━━━━━ GIVEN INFORMATION ━━━━━

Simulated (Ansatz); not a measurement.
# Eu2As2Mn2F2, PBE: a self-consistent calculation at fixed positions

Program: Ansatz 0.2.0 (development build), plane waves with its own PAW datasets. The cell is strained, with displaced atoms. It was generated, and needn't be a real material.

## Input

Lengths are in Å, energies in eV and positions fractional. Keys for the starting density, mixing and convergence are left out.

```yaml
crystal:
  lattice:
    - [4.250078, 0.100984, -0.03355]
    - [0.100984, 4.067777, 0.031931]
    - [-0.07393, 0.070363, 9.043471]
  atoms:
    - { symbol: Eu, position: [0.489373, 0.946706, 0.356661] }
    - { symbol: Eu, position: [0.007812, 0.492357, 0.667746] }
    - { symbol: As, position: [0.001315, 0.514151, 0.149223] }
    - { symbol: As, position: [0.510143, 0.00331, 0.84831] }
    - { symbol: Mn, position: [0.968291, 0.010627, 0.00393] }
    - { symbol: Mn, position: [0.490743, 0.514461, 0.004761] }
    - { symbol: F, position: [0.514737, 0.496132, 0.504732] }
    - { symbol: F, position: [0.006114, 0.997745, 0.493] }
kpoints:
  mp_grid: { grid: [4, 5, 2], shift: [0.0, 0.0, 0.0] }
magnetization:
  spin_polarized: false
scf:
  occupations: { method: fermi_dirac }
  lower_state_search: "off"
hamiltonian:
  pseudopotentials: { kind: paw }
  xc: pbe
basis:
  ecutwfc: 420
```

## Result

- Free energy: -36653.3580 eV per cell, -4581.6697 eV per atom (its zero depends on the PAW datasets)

━━━━━

All of the data needs to be repeated exactly.

Simulated (Ansatz); not a measurement.
# Eu2As2Mn2F2, PBE: a self-consistent calculation at fixed positions

Program: Ansatz 0.2.0 (development build), plane waves with its own PAW datasets. The cell is strained, with displaced atoms. It was generated, and needn't be a real material.

## Input

Lengths are in Å, energies in eV and positions fractional. Keys for the starting density, mixing and convergence are left out.

```yaml
crystal:
  lattice:
    - [4.250078, 0.100984, -0.03355]
    - [0.100984, 4.067777, 0.031931]
    - [-0.07393, 0.070363, 9.043471]
  atoms:
    - { symbol: Eu, position: [0.489373, 0.946706, 0.356661] }
    - { symbol: Eu, position: [0.007812, 0.492357, 0.667746] }
    - { symbol: As, position: [0.001315, 0.514151, 0.149223] }
    - { symbol: As, position: [0.510143, 0.00331, 0.84831] }
    - { symbol: Mn, position: [0.968291, 0.010627, 0.00393] }
    - { symbol: Mn, position: [0.490743, 0.514461, 0.004761] }
    - { symbol: F, position: [0.514737, 0.496132, 0.504732] }
    - { symbol: F, position: [0.006114, 0.997745, 0.493] }
kpoints:
  mp_grid: { grid: [4, 5, 2], shift: [0.0, 0.0, 0.0] }
magnetization:
  spin_polarized: false
scf:
  occupations: { method: fermi_dirac }
  lower_state_search: "off"
hamiltonian:
  pseudopotentials: { kind: paw }
  xc: pbe
basis:
  ecutwfc: 420
```

## Result

- Free energy: -36653.3580 eV per cell, -4581.6697 eV per atom (its zero depends on the PAW datasets)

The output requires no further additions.